= Work task =
Write out, from the entries below, exactly the lines that run between the lines holding "Z* of atom 1" and "Space group P4_2/nmc.", inclusive, and stop there.

= Data excerpts =
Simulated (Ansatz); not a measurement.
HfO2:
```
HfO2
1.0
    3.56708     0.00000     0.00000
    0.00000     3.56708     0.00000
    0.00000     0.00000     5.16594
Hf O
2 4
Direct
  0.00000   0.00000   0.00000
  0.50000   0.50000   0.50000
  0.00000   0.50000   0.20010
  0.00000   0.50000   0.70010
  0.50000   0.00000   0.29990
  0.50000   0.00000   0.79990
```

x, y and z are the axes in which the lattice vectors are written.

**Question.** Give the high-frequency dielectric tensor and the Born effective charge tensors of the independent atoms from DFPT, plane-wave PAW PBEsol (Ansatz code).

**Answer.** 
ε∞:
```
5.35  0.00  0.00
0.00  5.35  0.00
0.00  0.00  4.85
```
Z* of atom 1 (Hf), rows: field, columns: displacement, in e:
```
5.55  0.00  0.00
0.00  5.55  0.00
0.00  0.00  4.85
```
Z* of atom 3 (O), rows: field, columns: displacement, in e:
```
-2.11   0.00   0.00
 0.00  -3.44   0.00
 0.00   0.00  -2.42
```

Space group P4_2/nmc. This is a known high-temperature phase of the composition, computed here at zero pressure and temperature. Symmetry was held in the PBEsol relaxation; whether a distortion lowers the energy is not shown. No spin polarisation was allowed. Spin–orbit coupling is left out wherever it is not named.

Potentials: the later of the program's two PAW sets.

= Task answer =
Z* of atom 1 (Hf), rows: field, columns: displacement, in e:
```
5.55  0.00  0.00
0.00  5.55  0.00
0.00  0.00  4.85
```
Z* of atom 3 (O), rows: field, columns: displacement, in e:
```
-2.11   0.00   0.00
 0.00  -3.44   0.00
 0.00   0.00  -2.42
```

Space group P4_2/nmc. This is a known high-temperature phase of the composition, computed here at zero pressure and temperature. Symmetry was held in the PBEsol relaxation; whether a distortion lowers the energy is not shown. No spin polarisation was allowed. Spin–orbit coupling is left out wherever it is not named.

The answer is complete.